_RAW DATA_
────────────────────
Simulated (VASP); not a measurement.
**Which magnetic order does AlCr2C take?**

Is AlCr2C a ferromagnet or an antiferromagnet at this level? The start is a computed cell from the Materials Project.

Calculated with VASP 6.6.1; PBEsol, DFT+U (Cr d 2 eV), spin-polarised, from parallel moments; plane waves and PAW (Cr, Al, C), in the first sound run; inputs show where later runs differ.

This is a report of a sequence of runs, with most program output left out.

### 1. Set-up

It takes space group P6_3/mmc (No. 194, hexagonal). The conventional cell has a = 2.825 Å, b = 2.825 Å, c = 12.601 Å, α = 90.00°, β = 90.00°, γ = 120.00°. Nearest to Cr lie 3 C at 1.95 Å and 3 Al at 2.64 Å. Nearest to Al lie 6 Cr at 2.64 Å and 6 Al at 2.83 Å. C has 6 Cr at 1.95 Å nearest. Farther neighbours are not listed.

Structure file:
────────────────────

_ASSIGNMENT_
Exactly the lines above from the one with "This is a report" to the one with "It takes space", both included, are to be quoted; leave the rest out.

_WORKED SOLUTION_
This is a report of a sequence of runs, with most program output left out.

### 1. Set-up

It takes space group P6_3/mmc (No. 194, hexagonal). The conventional cell has a = 2.825 Å, b = 2.825 Å, c = 12.601 Å, α = 90.00°, β = 90.00°, γ = 120.00°. Nearest to Cr lie 3 C at 1.95 Å and 3 Al at 2.64 Å. Nearest to Al lie 6 Cr at 2.64 Å and 6 Al at 2.83 Å. C has 6 Cr at 1.95 Å nearest. Farther neighbours are not listed.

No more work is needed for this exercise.